--- Work order ---
Below are the records. Transcribe them exactly.

------------------------------------------------------------
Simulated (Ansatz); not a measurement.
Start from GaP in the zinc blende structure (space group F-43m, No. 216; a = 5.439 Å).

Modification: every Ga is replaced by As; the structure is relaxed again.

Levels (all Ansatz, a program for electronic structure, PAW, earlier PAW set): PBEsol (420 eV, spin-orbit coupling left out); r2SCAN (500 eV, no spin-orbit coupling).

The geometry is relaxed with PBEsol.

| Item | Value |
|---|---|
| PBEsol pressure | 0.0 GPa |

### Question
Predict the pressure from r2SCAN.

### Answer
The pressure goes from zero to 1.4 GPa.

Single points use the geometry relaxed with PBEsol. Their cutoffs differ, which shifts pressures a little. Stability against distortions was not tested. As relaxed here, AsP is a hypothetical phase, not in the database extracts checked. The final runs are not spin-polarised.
------------------------------------------------------------

--- Exercise answer ---
Simulated (Ansatz); not a measurement.
Start from GaP in the zinc blende structure (space group F-43m, No. 216; a = 5.439 Å).

Modification: every Ga is replaced by As; the structure is relaxed again.

Levels (all Ansatz, a program for electronic structure, PAW, earlier PAW set): PBEsol (420 eV, spin-orbit coupling left out); r2SCAN (500 eV, no spin-orbit coupling).

The geometry is relaxed with PBEsol.

| Item | Value |
|---|---|
| PBEsol pressure | 0.0 GPa |

### Question
Predict the pressure from r2SCAN.

### Answer
The pressure goes from zero to 1.4 GPa.

Single points use the geometry relaxed with PBEsol. Their cutoffs differ, which shifts pressures a little. Stability against distortions was not tested. As relaxed here, AsP is a hypothetical phase, not in the database extracts checked. The final runs are not spin-polarised.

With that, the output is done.